======== Material supplied

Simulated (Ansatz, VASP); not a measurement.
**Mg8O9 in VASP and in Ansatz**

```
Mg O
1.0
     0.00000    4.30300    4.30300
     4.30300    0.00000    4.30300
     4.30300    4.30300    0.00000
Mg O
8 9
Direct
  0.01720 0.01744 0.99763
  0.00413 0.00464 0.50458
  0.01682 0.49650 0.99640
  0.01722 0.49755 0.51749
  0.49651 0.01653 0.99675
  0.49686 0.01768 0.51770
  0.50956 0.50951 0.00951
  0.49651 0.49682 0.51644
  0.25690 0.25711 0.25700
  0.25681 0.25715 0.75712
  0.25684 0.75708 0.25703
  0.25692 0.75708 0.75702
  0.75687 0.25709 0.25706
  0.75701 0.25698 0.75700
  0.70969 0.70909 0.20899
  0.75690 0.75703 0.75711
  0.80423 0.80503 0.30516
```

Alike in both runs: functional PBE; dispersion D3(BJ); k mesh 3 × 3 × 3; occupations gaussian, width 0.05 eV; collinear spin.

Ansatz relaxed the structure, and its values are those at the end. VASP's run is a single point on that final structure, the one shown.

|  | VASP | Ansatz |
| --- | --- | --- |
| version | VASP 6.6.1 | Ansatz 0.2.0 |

================

Action item:
Create a word-for-word copy of the whole listing.

Response box:
Simulated (Ansatz, VASP); not a measurement.
**Mg8O9 in VASP and in Ansatz**

```
Mg O
1.0
     0.00000    4.30300    4.30300
     4.30300    0.00000    4.30300
     4.30300    4.30300    0.00000
Mg O
8 9
Direct
  0.01720 0.01744 0.99763
  0.00413 0.00464 0.50458
  0.01682 0.49650 0.99640
  0.01722 0.49755 0.51749
  0.49651 0.01653 0.99675
  0.49686 0.01768 0.51770
  0.50956 0.50951 0.00951
  0.49651 0.49682 0.51644
  0.25690 0.25711 0.25700
  0.25681 0.25715 0.75712
  0.25684 0.75708 0.25703
  0.25692 0.75708 0.75702
  0.75687 0.25709 0.25706
  0.75701 0.25698 0.75700
  0.70969 0.70909 0.20899
  0.75690 0.75703 0.75711
  0.80423 0.80503 0.30516
```

Alike in both runs: functional PBE; dispersion D3(BJ); k mesh 3 × 3 × 3; occupations gaussian, width 0.05 eV; collinear spin.

Ansatz relaxed the structure, and its values are those at the end. VASP's run is a single point on that final structure, the one shown.

|  | VASP | Ansatz |
| --- | --- | --- |
| version | VASP 6.6.1 | Ansatz 0.2.0 |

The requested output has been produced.